**Activity:**
Please copy, character for character, each line from the beginning of the listing to the line containing "Problem. What does", including both.

**Data extracts:**
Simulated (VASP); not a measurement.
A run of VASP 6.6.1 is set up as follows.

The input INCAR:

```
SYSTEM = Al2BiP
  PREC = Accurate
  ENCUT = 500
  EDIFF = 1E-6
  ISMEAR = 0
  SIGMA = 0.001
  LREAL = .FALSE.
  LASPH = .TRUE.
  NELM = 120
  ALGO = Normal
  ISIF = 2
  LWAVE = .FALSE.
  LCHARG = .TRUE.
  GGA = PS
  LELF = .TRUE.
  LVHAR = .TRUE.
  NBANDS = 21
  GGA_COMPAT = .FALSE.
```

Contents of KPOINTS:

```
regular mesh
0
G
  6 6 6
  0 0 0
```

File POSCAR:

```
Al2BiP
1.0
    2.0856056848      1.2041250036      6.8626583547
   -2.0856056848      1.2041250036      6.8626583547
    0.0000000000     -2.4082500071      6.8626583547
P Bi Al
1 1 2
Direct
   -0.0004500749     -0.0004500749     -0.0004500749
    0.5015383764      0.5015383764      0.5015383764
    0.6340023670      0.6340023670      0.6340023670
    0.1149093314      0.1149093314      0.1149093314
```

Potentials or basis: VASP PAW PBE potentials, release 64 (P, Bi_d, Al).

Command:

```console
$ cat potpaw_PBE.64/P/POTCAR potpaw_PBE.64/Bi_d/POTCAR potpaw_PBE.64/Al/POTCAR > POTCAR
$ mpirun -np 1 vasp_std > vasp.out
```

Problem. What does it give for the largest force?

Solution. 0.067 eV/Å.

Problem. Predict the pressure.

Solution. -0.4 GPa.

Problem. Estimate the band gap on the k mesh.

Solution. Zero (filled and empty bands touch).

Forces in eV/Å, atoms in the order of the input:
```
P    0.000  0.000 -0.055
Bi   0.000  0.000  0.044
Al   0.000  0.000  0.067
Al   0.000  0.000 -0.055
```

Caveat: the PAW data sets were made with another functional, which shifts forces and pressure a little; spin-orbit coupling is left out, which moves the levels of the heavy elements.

**Solution:**
Simulated (VASP); not a measurement.
A run of VASP 6.6.1 is set up as follows.

The input INCAR:

```
SYSTEM = Al2BiP
  PREC = Accurate
  ENCUT = 500
  EDIFF = 1E-6
  ISMEAR = 0
  SIGMA = 0.001
  LREAL = .FALSE.
  LASPH = .TRUE.
  NELM = 120
  ALGO = Normal
  ISIF = 2
  LWAVE = .FALSE.
  LCHARG = .TRUE.
  GGA = PS
  LELF = .TRUE.
  LVHAR = .TRUE.
  NBANDS = 21
  GGA_COMPAT = .FALSE.
```

Contents of KPOINTS:

```
regular mesh
0
G
  6 6 6
  0 0 0
```

File POSCAR:

```
Al2BiP
1.0
    2.0856056848      1.2041250036      6.8626583547
   -2.0856056848      1.2041250036      6.8626583547
    0.0000000000     -2.4082500071      6.8626583547
P Bi Al
1 1 2
Direct
   -0.0004500749     -0.0004500749     -0.0004500749
    0.5015383764      0.5015383764      0.5015383764
    0.6340023670      0.6340023670      0.6340023670
    0.1149093314      0.1149093314      0.1149093314
```

Potentials or basis: VASP PAW PBE potentials, release 64 (P, Bi_d, Al).

Command:

```console
$ cat potpaw_PBE.64/P/POTCAR potpaw_PBE.64/Bi_d/POTCAR potpaw_PBE.64/Al/POTCAR > POTCAR
$ mpirun -np 1 vasp_std > vasp.out
```

Problem. What does it give for the largest force?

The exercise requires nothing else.